Action item ▸ Could you copy, exactly as written, every line from the first line of the records through the one containing "Geometry: PBE0-D3(BJ)/ma-def2-SVP."?

Data provided section start

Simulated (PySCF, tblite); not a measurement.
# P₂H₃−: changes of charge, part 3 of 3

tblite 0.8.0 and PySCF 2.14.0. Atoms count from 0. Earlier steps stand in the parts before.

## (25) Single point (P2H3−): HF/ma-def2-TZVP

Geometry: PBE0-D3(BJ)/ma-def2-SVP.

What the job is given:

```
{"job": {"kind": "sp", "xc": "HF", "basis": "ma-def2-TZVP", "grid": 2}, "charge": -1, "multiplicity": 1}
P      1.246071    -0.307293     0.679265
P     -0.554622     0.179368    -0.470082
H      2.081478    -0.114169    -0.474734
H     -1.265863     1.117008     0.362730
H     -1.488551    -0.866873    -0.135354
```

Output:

Data provided section end

Problem solution ▸
Simulated (PySCF, tblite); not a measurement.
# P₂H₃−: changes of charge, part 3 of 3

tblite 0.8.0 and PySCF 2.14.0. Atoms count from 0. Earlier steps stand in the parts before.

## (25) Single point (P2H3−): HF/ma-def2-TZVP

Geometry: PBE0-D3(BJ)/ma-def2-SVP.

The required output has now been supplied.